-- WORK REQUEST --
Take the records below and print them verbatim up to and including the line that carries "atoms) (run 1)**".

-- SUPPLIED INFORMATION --
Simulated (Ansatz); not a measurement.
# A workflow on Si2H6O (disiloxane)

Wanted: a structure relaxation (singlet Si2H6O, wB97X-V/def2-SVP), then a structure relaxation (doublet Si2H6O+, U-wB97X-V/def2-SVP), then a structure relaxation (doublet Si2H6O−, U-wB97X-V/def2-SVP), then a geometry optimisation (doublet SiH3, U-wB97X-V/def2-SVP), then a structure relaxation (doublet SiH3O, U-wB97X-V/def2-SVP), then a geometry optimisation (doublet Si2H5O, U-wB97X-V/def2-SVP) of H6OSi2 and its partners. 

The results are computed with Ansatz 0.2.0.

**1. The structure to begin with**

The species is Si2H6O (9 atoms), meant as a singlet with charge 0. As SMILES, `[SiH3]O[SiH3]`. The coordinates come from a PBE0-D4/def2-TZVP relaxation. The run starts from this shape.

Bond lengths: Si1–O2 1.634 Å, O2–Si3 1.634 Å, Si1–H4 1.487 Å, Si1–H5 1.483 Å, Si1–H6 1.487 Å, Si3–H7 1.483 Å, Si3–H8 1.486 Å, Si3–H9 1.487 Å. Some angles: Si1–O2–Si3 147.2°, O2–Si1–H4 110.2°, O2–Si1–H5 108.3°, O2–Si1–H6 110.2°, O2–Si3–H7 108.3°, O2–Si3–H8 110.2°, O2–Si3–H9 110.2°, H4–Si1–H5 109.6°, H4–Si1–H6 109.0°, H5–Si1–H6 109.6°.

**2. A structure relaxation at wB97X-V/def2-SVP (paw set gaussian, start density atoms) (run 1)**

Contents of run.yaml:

-- RESULT --
Simulated (Ansatz); not a measurement.
# A workflow on Si2H6O (disiloxane)

Wanted: a structure relaxation (singlet Si2H6O, wB97X-V/def2-SVP), then a structure relaxation (doublet Si2H6O+, U-wB97X-V/def2-SVP), then a structure relaxation (doublet Si2H6O−, U-wB97X-V/def2-SVP), then a geometry optimisation (doublet SiH3, U-wB97X-V/def2-SVP), then a structure relaxation (doublet SiH3O, U-wB97X-V/def2-SVP), then a geometry optimisation (doublet Si2H5O, U-wB97X-V/def2-SVP) of H6OSi2 and its partners. 

The results are computed with Ansatz 0.2.0.

**1. The structure to begin with**

The species is Si2H6O (9 atoms), meant as a singlet with charge 0. As SMILES, `[SiH3]O[SiH3]`. The coordinates come from a PBE0-D4/def2-TZVP relaxation. The run starts from this shape.

Bond lengths: Si1–O2 1.634 Å, O2–Si3 1.634 Å, Si1–H4 1.487 Å, Si1–H5 1.483 Å, Si1–H6 1.487 Å, Si3–H7 1.483 Å, Si3–H8 1.486 Å, Si3–H9 1.487 Å. Some angles: Si1–O2–Si3 147.2°, O2–Si1–H4 110.2°, O2–Si1–H5 108.3°, O2–Si1–H6 110.2°, O2–Si3–H7 108.3°, O2–Si3–H8 110.2°, O2–Si3–H9 110.2°, H4–Si1–H5 109.6°, H4–Si1–H6 109.0°, H5–Si1–H6 109.6°.

**2. A structure relaxation at wB97X-V/def2-SVP (paw set gaussian, start density atoms) (run 1)**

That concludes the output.